— ASSIGNMENT —
The span to repeat in the listing below runs from the line containing "# ScAl: the cost of one run" to the line containing "## 1. The starting structure", inclusive. Repeat it exactly, and only it.

— RECORD EXTRACTS —
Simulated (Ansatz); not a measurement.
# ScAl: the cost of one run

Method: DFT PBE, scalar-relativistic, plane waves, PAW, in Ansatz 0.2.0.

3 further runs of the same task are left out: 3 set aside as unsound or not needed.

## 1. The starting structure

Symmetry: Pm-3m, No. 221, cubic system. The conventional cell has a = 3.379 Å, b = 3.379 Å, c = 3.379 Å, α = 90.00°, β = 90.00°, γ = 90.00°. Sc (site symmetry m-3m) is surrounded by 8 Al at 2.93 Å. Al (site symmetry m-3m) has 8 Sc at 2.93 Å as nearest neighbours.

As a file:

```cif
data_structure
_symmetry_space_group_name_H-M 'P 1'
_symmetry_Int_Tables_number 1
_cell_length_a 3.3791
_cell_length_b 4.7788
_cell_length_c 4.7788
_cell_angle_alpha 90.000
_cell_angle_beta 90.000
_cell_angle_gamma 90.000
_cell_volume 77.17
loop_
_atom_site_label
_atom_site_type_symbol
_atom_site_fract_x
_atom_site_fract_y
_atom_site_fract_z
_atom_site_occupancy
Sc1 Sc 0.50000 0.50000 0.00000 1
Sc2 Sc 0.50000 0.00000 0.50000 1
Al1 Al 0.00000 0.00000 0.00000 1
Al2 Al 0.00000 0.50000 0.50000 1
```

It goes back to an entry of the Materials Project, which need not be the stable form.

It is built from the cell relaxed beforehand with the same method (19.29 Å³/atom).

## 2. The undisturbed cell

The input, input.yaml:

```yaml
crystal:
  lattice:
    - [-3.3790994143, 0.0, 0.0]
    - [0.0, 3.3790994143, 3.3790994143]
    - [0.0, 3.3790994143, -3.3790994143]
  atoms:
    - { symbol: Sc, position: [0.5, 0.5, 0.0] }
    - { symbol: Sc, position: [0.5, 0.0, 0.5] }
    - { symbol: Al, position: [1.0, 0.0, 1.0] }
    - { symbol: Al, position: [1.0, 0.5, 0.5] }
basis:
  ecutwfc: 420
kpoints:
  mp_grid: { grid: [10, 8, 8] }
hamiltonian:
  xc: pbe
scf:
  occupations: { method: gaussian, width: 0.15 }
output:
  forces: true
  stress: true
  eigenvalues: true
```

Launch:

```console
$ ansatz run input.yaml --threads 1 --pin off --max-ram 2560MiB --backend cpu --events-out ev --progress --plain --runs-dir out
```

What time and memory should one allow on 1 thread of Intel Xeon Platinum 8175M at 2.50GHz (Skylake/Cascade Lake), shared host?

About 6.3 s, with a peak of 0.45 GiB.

— WRITTEN REPLY —
# ScAl: the cost of one run

Method: DFT PBE, scalar-relativistic, plane waves, PAW, in Ansatz 0.2.0.

3 further runs of the same task are left out: 3 set aside as unsound or not needed.

## 1. The starting structure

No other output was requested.